START GIVEN ENTRIES
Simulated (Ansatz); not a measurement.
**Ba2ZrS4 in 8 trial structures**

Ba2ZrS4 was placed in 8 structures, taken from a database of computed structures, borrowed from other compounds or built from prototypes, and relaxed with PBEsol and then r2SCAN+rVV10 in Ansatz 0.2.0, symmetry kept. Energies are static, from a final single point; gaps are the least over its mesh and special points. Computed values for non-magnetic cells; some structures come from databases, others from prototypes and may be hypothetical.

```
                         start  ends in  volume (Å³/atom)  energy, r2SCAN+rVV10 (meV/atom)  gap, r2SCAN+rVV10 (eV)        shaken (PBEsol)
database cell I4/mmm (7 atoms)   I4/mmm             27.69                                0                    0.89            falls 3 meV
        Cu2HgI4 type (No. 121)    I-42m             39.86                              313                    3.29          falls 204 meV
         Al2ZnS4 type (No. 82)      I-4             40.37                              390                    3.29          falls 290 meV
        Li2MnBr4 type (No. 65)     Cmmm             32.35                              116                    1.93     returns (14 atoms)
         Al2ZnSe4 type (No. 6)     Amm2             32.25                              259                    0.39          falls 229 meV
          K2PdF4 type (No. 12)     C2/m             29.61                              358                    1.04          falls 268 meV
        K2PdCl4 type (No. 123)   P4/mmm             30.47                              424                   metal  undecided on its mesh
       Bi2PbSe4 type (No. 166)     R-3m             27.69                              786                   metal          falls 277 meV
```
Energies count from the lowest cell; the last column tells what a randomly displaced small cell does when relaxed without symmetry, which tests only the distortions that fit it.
END GIVEN ENTRIES

→ **ACTION ITEM**: An exact copy of all the records is the expected answer.

→ **WRITTEN SOLUTION**:
Simulated (Ansatz); not a measurement.
**Ba2ZrS4 in 8 trial structures**

Ba2ZrS4 was placed in 8 structures, taken from a database of computed structures, borrowed from other compounds or built from prototypes, and relaxed with PBEsol and then r2SCAN+rVV10 in Ansatz 0.2.0, symmetry kept. Energies are static, from a final single point; gaps are the least over its mesh and special points. Computed values for non-magnetic cells; some structures come from databases, others from prototypes and may be hypothetical.

```
                         start  ends in  volume (Å³/atom)  energy, r2SCAN+rVV10 (meV/atom)  gap, r2SCAN+rVV10 (eV)        shaken (PBEsol)
database cell I4/mmm (7 atoms)   I4/mmm             27.69                                0                    0.89            falls 3 meV
        Cu2HgI4 type (No. 121)    I-42m             39.86                              313                    3.29          falls 204 meV
         Al2ZnS4 type (No. 82)      I-4             40.37                              390                    3.29          falls 290 meV
        Li2MnBr4 type (No. 65)     Cmmm             32.35                              116                    1.93     returns (14 atoms)
         Al2ZnSe4 type (No. 6)     Amm2             32.25                              259                    0.39          falls 229 meV
          K2PdF4 type (No. 12)     C2/m             29.61                              358                    1.04          falls 268 meV
        K2PdCl4 type (No. 123)   P4/mmm             30.47                              424                   metal  undecided on its mesh
       Bi2PbSe4 type (No. 166)     R-3m             27.69                              786                   metal          falls 277 meV
```
Energies count from the lowest cell; the last column tells what a randomly displaced small cell does when relaxed without symmetry, which tests only the distortions that fit it.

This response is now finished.